(Information provided begins)

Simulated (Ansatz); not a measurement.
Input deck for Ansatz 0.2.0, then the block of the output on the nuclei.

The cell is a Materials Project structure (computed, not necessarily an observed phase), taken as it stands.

(Information provided ends)

Action item: Transcribe the data word for word.

Exercise output:
Simulated (Ansatz); not a measurement.
Input deck for Ansatz 0.2.0, then the block of the output on the nuclei.

The cell is a Materials Project structure (computed, not necessarily an observed phase), taken as it stands.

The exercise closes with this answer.